-------- Data excerpts --------

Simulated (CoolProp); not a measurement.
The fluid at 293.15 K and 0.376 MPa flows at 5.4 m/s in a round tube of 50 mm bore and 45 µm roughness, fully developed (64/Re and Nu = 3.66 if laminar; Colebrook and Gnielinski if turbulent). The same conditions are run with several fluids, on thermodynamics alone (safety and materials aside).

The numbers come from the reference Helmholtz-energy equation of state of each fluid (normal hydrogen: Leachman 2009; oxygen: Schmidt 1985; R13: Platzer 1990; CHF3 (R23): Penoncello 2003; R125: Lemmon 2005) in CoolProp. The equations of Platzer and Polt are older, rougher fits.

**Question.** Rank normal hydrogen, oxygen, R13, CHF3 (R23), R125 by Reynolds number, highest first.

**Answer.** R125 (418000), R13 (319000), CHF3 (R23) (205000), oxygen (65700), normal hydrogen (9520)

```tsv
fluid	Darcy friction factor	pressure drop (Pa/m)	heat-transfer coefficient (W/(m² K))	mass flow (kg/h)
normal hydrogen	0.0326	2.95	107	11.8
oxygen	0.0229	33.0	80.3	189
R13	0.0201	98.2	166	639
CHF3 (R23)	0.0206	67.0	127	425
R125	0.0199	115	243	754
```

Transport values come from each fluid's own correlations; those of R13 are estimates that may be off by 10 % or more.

--------

- **Work order**:
Scan the lines above for "The fluid at" and for "The numbers come". Repeat exactly the line holding each of them and every line in between.

- **Exercise result**:
The fluid at 293.15 K and 0.376 MPa flows at 5.4 m/s in a round tube of 50 mm bore and 45 µm roughness, fully developed (64/Re and Nu = 3.66 if laminar; Colebrook and Gnielinski if turbulent). The same conditions are run with several fluids, on thermodynamics alone (safety and materials aside).

The numbers come from the reference Helmholtz-energy equation of state of each fluid (normal hydrogen: Leachman 2009; oxygen: Schmidt 1985; R13: Platzer 1990; CHF3 (R23): Penoncello 2003; R125: Lemmon 2005) in CoolProp. The equations of Platzer and Polt are older, rougher fits.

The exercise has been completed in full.